* Data to examine
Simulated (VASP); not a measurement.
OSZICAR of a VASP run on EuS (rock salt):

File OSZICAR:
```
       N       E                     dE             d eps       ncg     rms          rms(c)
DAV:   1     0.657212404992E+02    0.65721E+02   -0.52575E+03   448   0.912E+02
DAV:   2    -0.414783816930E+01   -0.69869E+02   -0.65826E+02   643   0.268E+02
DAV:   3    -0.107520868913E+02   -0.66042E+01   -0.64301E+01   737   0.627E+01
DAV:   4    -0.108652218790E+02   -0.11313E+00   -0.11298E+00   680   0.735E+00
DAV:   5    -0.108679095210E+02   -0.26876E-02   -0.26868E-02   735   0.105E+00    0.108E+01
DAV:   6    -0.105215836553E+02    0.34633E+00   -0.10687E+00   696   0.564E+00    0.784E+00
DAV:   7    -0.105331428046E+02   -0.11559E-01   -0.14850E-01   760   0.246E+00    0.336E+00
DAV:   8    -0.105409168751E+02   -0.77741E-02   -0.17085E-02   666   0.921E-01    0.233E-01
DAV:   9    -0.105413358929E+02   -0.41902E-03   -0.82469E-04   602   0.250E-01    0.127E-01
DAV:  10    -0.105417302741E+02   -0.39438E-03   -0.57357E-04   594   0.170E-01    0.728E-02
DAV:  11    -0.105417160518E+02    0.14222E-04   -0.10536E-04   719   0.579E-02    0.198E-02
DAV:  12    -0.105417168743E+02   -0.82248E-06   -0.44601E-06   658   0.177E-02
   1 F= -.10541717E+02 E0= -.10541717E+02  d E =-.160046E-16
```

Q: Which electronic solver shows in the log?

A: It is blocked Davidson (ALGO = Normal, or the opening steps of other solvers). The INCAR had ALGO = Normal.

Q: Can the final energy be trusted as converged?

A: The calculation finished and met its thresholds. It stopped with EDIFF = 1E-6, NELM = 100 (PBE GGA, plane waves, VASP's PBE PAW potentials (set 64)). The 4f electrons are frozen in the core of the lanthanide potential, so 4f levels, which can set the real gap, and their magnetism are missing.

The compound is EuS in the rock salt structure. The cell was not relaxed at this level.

* Assignment
Return only the lines between the one holding "Q: Can the final" and the one holding "A: The calculation", inclusive, exactly as they appear above.

* Task solution
Q: Can the final energy be trusted as converged?

A: The calculation finished and met its thresholds. It stopped with EDIFF = 1E-6, NELM = 100 (PBE GGA, plane waves, VASP's PBE PAW potentials (set 64)). The 4f electrons are frozen in the core of the lanthanide potential, so 4f levels, which can set the real gap, and their magnetism are missing.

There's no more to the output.